⁂
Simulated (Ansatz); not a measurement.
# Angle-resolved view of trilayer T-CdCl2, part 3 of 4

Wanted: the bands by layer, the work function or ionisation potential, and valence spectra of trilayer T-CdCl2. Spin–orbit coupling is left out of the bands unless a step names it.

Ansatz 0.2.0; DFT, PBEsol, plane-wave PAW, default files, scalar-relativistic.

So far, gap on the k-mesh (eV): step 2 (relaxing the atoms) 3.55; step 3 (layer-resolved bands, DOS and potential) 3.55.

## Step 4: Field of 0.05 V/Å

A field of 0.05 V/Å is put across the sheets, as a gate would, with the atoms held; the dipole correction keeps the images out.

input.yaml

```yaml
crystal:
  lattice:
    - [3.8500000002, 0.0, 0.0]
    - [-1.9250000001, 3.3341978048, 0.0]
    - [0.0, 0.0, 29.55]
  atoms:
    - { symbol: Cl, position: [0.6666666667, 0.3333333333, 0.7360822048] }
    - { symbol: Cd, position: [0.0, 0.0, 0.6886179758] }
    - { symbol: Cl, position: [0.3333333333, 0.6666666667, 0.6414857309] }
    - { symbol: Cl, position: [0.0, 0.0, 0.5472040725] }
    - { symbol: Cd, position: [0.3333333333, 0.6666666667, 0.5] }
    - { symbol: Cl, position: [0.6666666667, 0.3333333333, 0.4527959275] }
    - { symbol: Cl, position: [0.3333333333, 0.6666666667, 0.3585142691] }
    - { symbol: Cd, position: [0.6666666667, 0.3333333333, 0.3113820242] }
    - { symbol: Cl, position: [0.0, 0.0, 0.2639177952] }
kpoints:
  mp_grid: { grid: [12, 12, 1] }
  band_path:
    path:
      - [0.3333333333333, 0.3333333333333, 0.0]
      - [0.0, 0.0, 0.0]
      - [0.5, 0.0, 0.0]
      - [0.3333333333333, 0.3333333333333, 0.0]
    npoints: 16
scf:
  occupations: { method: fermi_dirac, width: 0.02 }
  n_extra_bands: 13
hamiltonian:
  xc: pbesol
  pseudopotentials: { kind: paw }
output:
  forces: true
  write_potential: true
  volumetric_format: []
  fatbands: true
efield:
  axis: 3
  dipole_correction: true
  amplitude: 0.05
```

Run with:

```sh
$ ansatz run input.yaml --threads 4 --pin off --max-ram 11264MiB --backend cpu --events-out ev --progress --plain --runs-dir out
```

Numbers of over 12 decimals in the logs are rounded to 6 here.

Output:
⁂

-- Work task --
Take the entries above and return only the lines from the one with "Wanted: the bands" to the one with "Ansatz 0.2.0; DFT, PBEsol, plane-wave", both included, unchanged.

-- Written reply --
Wanted: the bands by layer, the work function or ionisation potential, and valence spectra of trilayer T-CdCl2. Spin–orbit coupling is left out of the bands unless a step names it.

Ansatz 0.2.0; DFT, PBEsol, plane-wave PAW, default files, scalar-relativistic.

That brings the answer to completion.